* Action item *
Under this line are the records; write out word for word the part that begins at the line containing "broken, then relaxed**" and ends at the line containing "## (2) The reference: the", and no more.

----------------

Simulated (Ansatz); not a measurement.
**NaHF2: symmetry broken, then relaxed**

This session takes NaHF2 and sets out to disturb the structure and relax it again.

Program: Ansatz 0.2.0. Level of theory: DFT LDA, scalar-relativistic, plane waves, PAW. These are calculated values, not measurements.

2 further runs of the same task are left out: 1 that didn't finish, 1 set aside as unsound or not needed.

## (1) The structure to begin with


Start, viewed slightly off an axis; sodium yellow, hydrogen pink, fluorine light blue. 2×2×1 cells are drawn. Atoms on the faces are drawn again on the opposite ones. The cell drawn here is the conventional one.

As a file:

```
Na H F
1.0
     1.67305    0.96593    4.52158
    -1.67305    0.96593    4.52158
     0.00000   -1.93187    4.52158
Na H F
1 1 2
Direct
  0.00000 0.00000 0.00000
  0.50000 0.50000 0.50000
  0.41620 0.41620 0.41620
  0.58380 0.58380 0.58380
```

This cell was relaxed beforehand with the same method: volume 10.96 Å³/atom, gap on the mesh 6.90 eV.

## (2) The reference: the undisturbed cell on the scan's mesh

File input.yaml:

----------------

* Task answer *
**NaHF2: symmetry broken, then relaxed**

This session takes NaHF2 and sets out to disturb the structure and relax it again.

Program: Ansatz 0.2.0. Level of theory: DFT LDA, scalar-relativistic, plane waves, PAW. These are calculated values, not measurements.

2 further runs of the same task are left out: 1 that didn't finish, 1 set aside as unsound or not needed.

## (1) The structure to begin with


Start, viewed slightly off an axis; sodium yellow, hydrogen pink, fluorine light blue. 2×2×1 cells are drawn. Atoms on the faces are drawn again on the opposite ones. The cell drawn here is the conventional one.

As a file:

```
Na H F
1.0
     1.67305    0.96593    4.52158
    -1.67305    0.96593    4.52158
     0.00000   -1.93187    4.52158
Na H F
1 1 2
Direct
  0.00000 0.00000 0.00000
  0.50000 0.50000 0.50000
  0.41620 0.41620 0.41620
  0.58380 0.58380 0.58380
```

This cell was relaxed beforehand with the same method: volume 10.96 Å³/atom, gap on the mesh 6.90 eV.

## (2) The reference: the undisturbed cell on the scan's mesh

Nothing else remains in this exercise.